> _Brief_: Set down a word-for-word copy of the data below, limited to the lines from the first through the line with "Q: Is this structure".

※
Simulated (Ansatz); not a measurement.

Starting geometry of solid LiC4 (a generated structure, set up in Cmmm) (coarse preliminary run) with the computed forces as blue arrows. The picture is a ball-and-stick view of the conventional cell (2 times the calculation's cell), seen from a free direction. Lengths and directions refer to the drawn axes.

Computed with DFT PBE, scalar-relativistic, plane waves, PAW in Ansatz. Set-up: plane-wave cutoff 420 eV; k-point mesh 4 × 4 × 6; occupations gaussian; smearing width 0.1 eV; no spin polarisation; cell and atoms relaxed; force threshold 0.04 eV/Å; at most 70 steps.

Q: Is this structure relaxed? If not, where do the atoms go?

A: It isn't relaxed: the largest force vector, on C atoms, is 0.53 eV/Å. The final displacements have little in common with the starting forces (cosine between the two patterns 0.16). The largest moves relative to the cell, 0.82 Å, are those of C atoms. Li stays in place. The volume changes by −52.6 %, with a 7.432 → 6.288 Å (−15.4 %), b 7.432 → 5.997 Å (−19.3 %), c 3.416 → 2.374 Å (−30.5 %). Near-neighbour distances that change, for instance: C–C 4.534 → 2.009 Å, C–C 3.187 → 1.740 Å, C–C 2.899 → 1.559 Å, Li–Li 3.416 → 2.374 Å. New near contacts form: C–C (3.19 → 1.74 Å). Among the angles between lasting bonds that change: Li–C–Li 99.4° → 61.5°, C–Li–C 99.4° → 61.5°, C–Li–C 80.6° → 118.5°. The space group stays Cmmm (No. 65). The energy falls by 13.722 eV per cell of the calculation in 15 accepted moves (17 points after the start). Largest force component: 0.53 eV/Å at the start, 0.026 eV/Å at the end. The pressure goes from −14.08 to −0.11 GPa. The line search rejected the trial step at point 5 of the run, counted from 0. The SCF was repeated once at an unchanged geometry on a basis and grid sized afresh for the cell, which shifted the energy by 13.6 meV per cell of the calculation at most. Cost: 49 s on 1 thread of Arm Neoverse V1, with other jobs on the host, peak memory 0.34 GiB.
※

> _Exercise output_:
Simulated (Ansatz); not a measurement.

Starting geometry of solid LiC4 (a generated structure, set up in Cmmm) (coarse preliminary run) with the computed forces as blue arrows. The picture is a ball-and-stick view of the conventional cell (2 times the calculation's cell), seen from a free direction. Lengths and directions refer to the drawn axes.

Computed with DFT PBE, scalar-relativistic, plane waves, PAW in Ansatz. Set-up: plane-wave cutoff 420 eV; k-point mesh 4 × 4 × 6; occupations gaussian; smearing width 0.1 eV; no spin polarisation; cell and atoms relaxed; force threshold 0.04 eV/Å; at most 70 steps.

Q: Is this structure relaxed? If not, where do the atoms go?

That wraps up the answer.